→ **Extracted records**
***

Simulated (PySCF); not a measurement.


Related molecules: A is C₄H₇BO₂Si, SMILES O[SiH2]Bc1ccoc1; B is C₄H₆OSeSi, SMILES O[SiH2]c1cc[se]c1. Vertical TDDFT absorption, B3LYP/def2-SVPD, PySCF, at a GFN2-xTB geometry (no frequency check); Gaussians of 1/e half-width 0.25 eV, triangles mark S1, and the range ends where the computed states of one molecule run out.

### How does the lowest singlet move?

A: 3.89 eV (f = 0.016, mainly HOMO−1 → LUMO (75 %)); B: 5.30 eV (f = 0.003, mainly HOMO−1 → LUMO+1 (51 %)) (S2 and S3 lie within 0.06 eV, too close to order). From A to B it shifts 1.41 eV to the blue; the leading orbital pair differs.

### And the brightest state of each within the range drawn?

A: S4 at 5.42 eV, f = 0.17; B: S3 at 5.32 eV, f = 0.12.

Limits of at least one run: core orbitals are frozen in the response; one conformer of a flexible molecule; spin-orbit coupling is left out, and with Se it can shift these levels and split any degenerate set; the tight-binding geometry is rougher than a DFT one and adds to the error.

***

Above are the records; repeat exactly the lines from the one holding "### How does the lowest singlet move?" down to the one holding "A: S4 at 5.42", end lines included.

→ **Exercise answer**
### How does the lowest singlet move?

A: 3.89 eV (f = 0.016, mainly HOMO−1 → LUMO (75 %)); B: 5.30 eV (f = 0.003, mainly HOMO−1 → LUMO+1 (51 %)) (S2 and S3 lie within 0.06 eV, too close to order). From A to B it shifts 1.41 eV to the blue; the leading orbital pair differs.

### And the brightest state of each within the range drawn?

A: S4 at 5.42 eV, f = 0.17; B: S3 at 5.32 eV, f = 0.12.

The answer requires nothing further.